START Provided data

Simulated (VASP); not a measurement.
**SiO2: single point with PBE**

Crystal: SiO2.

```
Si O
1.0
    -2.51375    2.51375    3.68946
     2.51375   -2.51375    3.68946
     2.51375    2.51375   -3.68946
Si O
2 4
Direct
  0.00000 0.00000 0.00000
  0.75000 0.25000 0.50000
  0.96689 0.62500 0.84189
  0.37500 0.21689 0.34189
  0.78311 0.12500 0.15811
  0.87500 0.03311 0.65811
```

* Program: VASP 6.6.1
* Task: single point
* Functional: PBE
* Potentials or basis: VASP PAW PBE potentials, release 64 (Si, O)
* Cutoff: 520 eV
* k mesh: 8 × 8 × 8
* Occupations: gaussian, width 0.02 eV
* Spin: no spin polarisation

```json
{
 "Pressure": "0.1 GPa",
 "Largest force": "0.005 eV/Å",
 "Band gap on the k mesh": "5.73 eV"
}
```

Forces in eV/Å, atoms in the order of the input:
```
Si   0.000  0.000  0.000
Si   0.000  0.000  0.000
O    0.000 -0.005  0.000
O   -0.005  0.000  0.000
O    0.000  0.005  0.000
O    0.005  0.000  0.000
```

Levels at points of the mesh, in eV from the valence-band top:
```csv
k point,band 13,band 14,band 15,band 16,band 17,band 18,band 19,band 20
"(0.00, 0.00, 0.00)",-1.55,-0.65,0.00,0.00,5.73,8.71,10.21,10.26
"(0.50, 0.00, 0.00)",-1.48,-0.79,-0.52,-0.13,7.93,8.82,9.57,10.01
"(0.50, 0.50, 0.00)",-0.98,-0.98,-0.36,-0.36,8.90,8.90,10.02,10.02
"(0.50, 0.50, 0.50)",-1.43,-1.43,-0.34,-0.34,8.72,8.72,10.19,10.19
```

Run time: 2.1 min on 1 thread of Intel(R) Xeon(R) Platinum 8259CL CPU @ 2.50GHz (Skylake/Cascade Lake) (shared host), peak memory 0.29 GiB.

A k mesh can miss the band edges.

END Provided data

(Required action) The expected response is the material above given again line by line, from its first line to the line holding "Run time: 2.1", inclusive.

(Your solution)
Simulated (VASP); not a measurement.
**SiO2: single point with PBE**

Crystal: SiO2.

```
Si O
1.0
    -2.51375    2.51375    3.68946
     2.51375   -2.51375    3.68946
     2.51375    2.51375   -3.68946
Si O
2 4
Direct
  0.00000 0.00000 0.00000
  0.75000 0.25000 0.50000
  0.96689 0.62500 0.84189
  0.37500 0.21689 0.34189
  0.78311 0.12500 0.15811
  0.87500 0.03311 0.65811
```

* Program: VASP 6.6.1
* Task: single point
* Functional: PBE
* Potentials or basis: VASP PAW PBE potentials, release 64 (Si, O)
* Cutoff: 520 eV
* k mesh: 8 × 8 × 8
* Occupations: gaussian, width 0.02 eV
* Spin: no spin polarisation

```json
{
 "Pressure": "0.1 GPa",
 "Largest force": "0.005 eV/Å",
 "Band gap on the k mesh": "5.73 eV"
}
```

Forces in eV/Å, atoms in the order of the input:
```
Si   0.000  0.000  0.000
Si   0.000  0.000  0.000
O    0.000 -0.005  0.000
O   -0.005  0.000  0.000
O    0.000  0.005  0.000
O    0.005  0.000  0.000
```

Levels at points of the mesh, in eV from the valence-band top:
```csv
k point,band 13,band 14,band 15,band 16,band 17,band 18,band 19,band 20
"(0.00, 0.00, 0.00)",-1.55,-0.65,0.00,0.00,5.73,8.71,10.21,10.26
"(0.50, 0.00, 0.00)",-1.48,-0.79,-0.52,-0.13,7.93,8.82,9.57,10.01
"(0.50, 0.50, 0.00)",-0.98,-0.98,-0.36,-0.36,8.90,8.90,10.02,10.02
"(0.50, 0.50, 0.50)",-1.43,-1.43,-0.34,-0.34,8.72,8.72,10.19,10.19
```

Run time: 2.1 min on 1 thread of Intel(R) Xeon(R) Platinum 8259CL CPU @ 2.50GHz (Skylake/Cascade Lake) (shared host), peak memory 0.29 GiB.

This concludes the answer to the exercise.